● Required action
Please reproduce verbatim the lines below, from the first through the one with "## 3. Relaxing the atoms".

● Material supplied
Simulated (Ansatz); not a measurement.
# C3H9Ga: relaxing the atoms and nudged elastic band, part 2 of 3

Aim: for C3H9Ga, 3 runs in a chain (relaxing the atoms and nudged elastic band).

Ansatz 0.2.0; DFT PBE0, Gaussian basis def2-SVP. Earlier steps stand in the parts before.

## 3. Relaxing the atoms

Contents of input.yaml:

● Result
Simulated (Ansatz); not a measurement.
# C3H9Ga: relaxing the atoms and nudged elastic band, part 2 of 3

Aim: for C3H9Ga, 3 runs in a chain (relaxing the atoms and nudged elastic band).

Ansatz 0.2.0; DFT PBE0, Gaussian basis def2-SVP. Earlier steps stand in the parts before.

## 3. Relaxing the atoms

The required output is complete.